▶ [ASSIGNMENT]:
Could you copy, exactly as written, every line from the first line of the records through the one containing "7 | 18.14 |"?

▶ [SUPPLIED ENTRIES]:
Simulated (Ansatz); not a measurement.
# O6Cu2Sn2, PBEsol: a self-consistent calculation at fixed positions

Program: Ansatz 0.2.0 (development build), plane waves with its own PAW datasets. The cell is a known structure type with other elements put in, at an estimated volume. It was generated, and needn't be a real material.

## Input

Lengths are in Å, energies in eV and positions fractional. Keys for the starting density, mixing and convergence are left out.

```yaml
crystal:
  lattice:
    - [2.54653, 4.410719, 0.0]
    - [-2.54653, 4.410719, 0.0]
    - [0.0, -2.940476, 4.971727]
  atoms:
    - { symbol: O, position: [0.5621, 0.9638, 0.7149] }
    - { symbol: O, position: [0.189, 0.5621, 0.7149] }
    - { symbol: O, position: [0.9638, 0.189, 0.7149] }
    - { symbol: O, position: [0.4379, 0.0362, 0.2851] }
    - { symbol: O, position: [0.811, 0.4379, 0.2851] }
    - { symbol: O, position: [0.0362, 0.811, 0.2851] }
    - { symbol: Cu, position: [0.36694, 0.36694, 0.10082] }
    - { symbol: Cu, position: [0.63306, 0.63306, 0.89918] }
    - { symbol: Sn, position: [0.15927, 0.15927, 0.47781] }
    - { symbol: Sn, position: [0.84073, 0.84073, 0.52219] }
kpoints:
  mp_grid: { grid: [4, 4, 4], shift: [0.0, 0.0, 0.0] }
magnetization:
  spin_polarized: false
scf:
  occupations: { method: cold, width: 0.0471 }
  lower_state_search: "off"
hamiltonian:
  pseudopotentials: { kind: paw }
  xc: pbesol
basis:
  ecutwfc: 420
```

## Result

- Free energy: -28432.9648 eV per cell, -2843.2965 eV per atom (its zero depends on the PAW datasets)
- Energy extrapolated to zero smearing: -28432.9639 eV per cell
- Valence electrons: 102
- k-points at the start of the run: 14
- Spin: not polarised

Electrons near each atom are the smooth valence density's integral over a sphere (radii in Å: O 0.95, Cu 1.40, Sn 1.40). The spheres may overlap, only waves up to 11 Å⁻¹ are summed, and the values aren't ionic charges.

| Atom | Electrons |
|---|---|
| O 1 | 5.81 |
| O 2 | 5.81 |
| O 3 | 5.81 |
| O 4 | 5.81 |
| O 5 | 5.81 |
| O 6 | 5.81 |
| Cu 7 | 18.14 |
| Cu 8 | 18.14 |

▶ [TASK RESULT]:
Simulated (Ansatz); not a measurement.
# O6Cu2Sn2, PBEsol: a self-consistent calculation at fixed positions

Program: Ansatz 0.2.0 (development build), plane waves with its own PAW datasets. The cell is a known structure type with other elements put in, at an estimated volume. It was generated, and needn't be a real material.

## Input

Lengths are in Å, energies in eV and positions fractional. Keys for the starting density, mixing and convergence are left out.

```yaml
crystal:
  lattice:
    - [2.54653, 4.410719, 0.0]
    - [-2.54653, 4.410719, 0.0]
    - [0.0, -2.940476, 4.971727]
  atoms:
    - { symbol: O, position: [0.5621, 0.9638, 0.7149] }
    - { symbol: O, position: [0.189, 0.5621, 0.7149] }
    - { symbol: O, position: [0.9638, 0.189, 0.7149] }
    - { symbol: O, position: [0.4379, 0.0362, 0.2851] }
    - { symbol: O, position: [0.811, 0.4379, 0.2851] }
    - { symbol: O, position: [0.0362, 0.811, 0.2851] }
    - { symbol: Cu, position: [0.36694, 0.36694, 0.10082] }
    - { symbol: Cu, position: [0.63306, 0.63306, 0.89918] }
    - { symbol: Sn, position: [0.15927, 0.15927, 0.47781] }
    - { symbol: Sn, position: [0.84073, 0.84073, 0.52219] }
kpoints:
  mp_grid: { grid: [4, 4, 4], shift: [0.0, 0.0, 0.0] }
magnetization:
  spin_polarized: false
scf:
  occupations: { method: cold, width: 0.0471 }
  lower_state_search: "off"
hamiltonian:
  pseudopotentials: { kind: paw }
  xc: pbesol
basis:
  ecutwfc: 420
```

## Result

- Free energy: -28432.9648 eV per cell, -2843.2965 eV per atom (its zero depends on the PAW datasets)
- Energy extrapolated to zero smearing: -28432.9639 eV per cell
- Valence electrons: 102
- k-points at the start of the run: 14
- Spin: not polarised

Electrons near each atom are the smooth valence density's integral over a sphere (radii in Å: O 0.95, Cu 1.40, Sn 1.40). The spheres may overlap, only waves up to 11 Å⁻¹ are summed, and the values aren't ionic charges.

| Atom | Electrons |
|---|---|
| O 1 | 5.81 |
| O 2 | 5.81 |
| O 3 | 5.81 |
| O 4 | 5.81 |
| O 5 | 5.81 |
| O 6 | 5.81 |
| Cu 7 | 18.14 |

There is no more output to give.